────────────────────────────────────────
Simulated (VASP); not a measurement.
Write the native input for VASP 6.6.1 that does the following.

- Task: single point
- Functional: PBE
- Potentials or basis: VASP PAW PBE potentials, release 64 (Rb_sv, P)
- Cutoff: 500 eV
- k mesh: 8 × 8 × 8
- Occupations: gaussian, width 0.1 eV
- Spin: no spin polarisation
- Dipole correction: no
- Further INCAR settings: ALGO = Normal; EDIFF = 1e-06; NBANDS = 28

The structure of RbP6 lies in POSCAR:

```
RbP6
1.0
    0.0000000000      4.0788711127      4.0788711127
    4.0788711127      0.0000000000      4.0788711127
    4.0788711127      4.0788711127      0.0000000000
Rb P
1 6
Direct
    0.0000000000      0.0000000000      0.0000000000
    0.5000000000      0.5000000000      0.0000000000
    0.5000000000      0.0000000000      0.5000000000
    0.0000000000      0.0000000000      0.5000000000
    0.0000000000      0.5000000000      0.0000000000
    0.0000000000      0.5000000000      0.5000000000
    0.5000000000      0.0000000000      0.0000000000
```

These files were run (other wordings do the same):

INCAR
────────────────────────────────────────

• _Work item_
Only the lines from the start of the material through the line bearing "- Further INCAR" are needed, restated exactly, with both end lines included.

• _Task solution_
Simulated (VASP); not a measurement.
Write the native input for VASP 6.6.1 that does the following.

- Task: single point
- Functional: PBE
- Potentials or basis: VASP PAW PBE potentials, release 64 (Rb_sv, P)
- Cutoff: 500 eV
- k mesh: 8 × 8 × 8
- Occupations: gaussian, width 0.1 eV
- Spin: no spin polarisation
- Dipole correction: no
- Further INCAR settings: ALGO = Normal; EDIFF = 1e-06; NBANDS = 28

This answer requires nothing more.